*EXERCISE*: Set down the records that follow exactly, every line of them.

•••
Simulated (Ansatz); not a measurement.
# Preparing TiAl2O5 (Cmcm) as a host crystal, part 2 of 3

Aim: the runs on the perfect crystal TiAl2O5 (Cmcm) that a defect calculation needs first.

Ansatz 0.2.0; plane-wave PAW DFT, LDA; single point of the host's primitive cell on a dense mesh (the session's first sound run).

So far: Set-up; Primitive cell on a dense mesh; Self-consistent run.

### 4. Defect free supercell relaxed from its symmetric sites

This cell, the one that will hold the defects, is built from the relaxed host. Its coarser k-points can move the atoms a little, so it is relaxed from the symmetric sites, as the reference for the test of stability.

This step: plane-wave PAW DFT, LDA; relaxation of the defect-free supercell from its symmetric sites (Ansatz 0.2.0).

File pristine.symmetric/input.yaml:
•••

*EXERCISE SOLUTION*:
Simulated (Ansatz); not a measurement.
# Preparing TiAl2O5 (Cmcm) as a host crystal, part 2 of 3

Aim: the runs on the perfect crystal TiAl2O5 (Cmcm) that a defect calculation needs first.

Ansatz 0.2.0; plane-wave PAW DFT, LDA; single point of the host's primitive cell on a dense mesh (the session's first sound run).

So far: Set-up; Primitive cell on a dense mesh; Self-consistent run.

### 4. Defect free supercell relaxed from its symmetric sites

This cell, the one that will hold the defects, is built from the relaxed host. Its coarser k-points can move the atoms a little, so it is relaxed from the symmetric sites, as the reference for the test of stability.

This step: plane-wave PAW DFT, LDA; relaxation of the defect-free supercell from its symmetric sites (Ansatz 0.2.0).

File pristine.symmetric/input.yaml:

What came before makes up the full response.